─── Entries shown

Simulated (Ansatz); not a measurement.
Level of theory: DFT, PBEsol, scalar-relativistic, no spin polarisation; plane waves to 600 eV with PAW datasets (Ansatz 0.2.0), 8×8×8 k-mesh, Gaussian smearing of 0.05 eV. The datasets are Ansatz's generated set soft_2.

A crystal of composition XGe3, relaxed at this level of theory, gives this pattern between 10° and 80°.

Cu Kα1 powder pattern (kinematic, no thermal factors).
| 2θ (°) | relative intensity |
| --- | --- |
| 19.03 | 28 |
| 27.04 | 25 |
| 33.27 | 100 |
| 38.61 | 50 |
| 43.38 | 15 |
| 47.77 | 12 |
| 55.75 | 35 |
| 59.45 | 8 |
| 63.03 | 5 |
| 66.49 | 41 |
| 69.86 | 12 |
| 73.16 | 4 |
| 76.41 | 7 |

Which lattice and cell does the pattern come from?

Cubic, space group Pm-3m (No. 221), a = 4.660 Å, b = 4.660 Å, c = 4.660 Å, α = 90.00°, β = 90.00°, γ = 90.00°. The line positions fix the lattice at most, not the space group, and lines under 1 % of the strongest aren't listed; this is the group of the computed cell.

──────

■ Action item ■
Give back exactly the lines of the listing above that run from the line with "27.04 | 25 |" to the line with "Which lattice and", inclusive.

■ Exercise output ■
| 27.04 | 25 |
| 33.27 | 100 |
| 38.61 | 50 |
| 43.38 | 15 |
| 47.77 | 12 |
| 55.75 | 35 |
| 59.45 | 8 |
| 63.03 | 5 |
| 66.49 | 41 |
| 69.86 | 12 |
| 73.16 | 4 |
| 76.41 | 7 |

Which lattice and cell does the pattern come from?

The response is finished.